Dataset Block Start

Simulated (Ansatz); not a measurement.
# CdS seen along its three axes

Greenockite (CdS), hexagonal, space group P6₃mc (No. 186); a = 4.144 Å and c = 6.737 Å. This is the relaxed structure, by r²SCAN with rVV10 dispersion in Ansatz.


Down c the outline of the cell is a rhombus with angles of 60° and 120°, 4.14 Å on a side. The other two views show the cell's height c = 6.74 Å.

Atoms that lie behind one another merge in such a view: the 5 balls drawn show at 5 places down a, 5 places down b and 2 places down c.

Dataset Block End

== Activity ==
Could you transcribe the entries exactly, from the first line through the line containing "Down c the outline", and give nothing more?

== Exercise output ==
Simulated (Ansatz); not a measurement.
# CdS seen along its three axes

Greenockite (CdS), hexagonal, space group P6₃mc (No. 186); a = 4.144 Å and c = 6.737 Å. This is the relaxed structure, by r²SCAN with rVV10 dispersion in Ansatz.


Down c the outline of the cell is a rhombus with angles of 60° and 120°, 4.14 Å on a side. The other two views show the cell's height c = 6.74 Å.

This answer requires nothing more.